+ + + + +

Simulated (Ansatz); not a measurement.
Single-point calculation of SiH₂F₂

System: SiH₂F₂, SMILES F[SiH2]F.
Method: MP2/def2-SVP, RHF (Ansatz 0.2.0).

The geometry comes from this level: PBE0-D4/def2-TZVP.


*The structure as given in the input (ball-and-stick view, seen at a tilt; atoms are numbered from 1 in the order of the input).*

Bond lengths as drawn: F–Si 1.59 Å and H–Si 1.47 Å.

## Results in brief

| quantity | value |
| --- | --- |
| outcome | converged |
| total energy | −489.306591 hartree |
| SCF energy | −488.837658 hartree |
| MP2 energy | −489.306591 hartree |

+ + + + +

Task item → Could you output each line above exactly as it was given?

Task result →
Simulated (Ansatz); not a measurement.
Single-point calculation of SiH₂F₂

System: SiH₂F₂, SMILES F[SiH2]F.
Method: MP2/def2-SVP, RHF (Ansatz 0.2.0).

The geometry comes from this level: PBE0-D4/def2-TZVP.


*The structure as given in the input (ball-and-stick view, seen at a tilt; atoms are numbered from 1 in the order of the input).*

Bond lengths as drawn: F–Si 1.59 Å and H–Si 1.47 Å.

## Results in brief

| quantity | value |
| --- | --- |
| outcome | converged |
| total energy | −489.306591 hartree |
| SCF energy | −488.837658 hartree |
| MP2 energy | −489.306591 hartree |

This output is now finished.